§ TASK ITEM: Beginning with the first line below, please restate each line exactly, down to and including the line containing "Its results: band".

(Beginning of INFORMATION SHOWN)

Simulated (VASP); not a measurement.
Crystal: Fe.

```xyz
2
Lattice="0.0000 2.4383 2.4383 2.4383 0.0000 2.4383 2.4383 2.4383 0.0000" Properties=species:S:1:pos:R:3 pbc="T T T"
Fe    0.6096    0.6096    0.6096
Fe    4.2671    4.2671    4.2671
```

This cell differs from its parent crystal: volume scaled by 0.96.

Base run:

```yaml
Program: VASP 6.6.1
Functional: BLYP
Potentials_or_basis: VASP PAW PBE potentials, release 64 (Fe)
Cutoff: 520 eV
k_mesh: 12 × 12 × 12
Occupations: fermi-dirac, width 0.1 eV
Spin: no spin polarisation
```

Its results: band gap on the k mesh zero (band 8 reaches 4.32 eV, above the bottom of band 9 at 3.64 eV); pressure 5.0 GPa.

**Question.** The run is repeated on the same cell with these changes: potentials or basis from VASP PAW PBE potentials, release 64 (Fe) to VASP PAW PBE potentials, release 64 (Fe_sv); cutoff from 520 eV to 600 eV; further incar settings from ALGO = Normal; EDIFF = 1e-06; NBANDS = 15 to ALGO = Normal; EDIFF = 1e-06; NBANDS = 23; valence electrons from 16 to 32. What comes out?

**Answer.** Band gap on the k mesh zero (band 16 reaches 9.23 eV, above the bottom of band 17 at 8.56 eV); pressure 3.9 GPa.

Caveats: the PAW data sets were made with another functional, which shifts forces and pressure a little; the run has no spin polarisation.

(End of INFORMATION SHOWN)

§ TASK SOLUTION:
Simulated (VASP); not a measurement.
Crystal: Fe.

```xyz
2
Lattice="0.0000 2.4383 2.4383 2.4383 0.0000 2.4383 2.4383 2.4383 0.0000" Properties=species:S:1:pos:R:3 pbc="T T T"
Fe    0.6096    0.6096    0.6096
Fe    4.2671    4.2671    4.2671
```

This cell differs from its parent crystal: volume scaled by 0.96.

Base run:

```yaml
Program: VASP 6.6.1
Functional: BLYP
Potentials_or_basis: VASP PAW PBE potentials, release 64 (Fe)
Cutoff: 520 eV
k_mesh: 12 × 12 × 12
Occupations: fermi-dirac, width 0.1 eV
Spin: no spin polarisation
```

Its results: band gap on the k mesh zero (band 8 reaches 4.32 eV, above the bottom of band 9 at 3.64 eV); pressure 5.0 GPa.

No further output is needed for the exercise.